**Record set:**
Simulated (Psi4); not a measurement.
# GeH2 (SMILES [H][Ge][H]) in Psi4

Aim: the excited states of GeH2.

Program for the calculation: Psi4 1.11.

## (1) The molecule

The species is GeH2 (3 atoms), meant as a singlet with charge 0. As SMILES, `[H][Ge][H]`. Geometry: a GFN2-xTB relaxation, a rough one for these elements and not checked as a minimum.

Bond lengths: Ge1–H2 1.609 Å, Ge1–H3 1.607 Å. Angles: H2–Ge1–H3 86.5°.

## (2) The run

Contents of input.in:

**Work order:** Every entry must come back exactly as written above.

**Exercise response:**
Simulated (Psi4); not a measurement.
# GeH2 (SMILES [H][Ge][H]) in Psi4

Aim: the excited states of GeH2.

Program for the calculation: Psi4 1.11.

## (1) The molecule

The species is GeH2 (3 atoms), meant as a singlet with charge 0. As SMILES, `[H][Ge][H]`. Geometry: a GFN2-xTB relaxation, a rough one for these elements and not checked as a minimum.

Bond lengths: Ge1–H2 1.609 Å, Ge1–H3 1.607 Å. Angles: H2–Ge1–H3 86.5°.

## (2) The run

Contents of input.in:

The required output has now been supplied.